#### [Dataset excerpts]
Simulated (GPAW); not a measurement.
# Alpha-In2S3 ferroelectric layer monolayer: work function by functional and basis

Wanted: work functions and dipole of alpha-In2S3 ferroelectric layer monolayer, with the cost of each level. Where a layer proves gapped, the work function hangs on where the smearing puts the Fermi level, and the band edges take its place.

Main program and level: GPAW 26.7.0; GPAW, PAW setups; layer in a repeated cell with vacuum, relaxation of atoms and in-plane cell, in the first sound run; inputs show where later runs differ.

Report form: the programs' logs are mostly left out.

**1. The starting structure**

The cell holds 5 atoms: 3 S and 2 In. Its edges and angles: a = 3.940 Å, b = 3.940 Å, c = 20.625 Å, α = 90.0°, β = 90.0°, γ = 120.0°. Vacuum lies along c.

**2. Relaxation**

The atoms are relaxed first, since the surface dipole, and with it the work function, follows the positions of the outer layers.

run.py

#### [Work order]
For the listing above, print only the lines starting at the line containing "Report form: the" and ending at the line containing "The atoms are", exactly, both included.

#### [Exercise solution]
Report form: the programs' logs are mostly left out.

**1. The starting structure**

The cell holds 5 atoms: 3 S and 2 In. Its edges and angles: a = 3.940 Å, b = 3.940 Å, c = 20.625 Å, α = 90.0°, β = 90.0°, γ = 120.0°. Vacuum lies along c.

**2. Relaxation**

The atoms are relaxed first, since the surface dipole, and with it the work function, follows the positions of the outer layers.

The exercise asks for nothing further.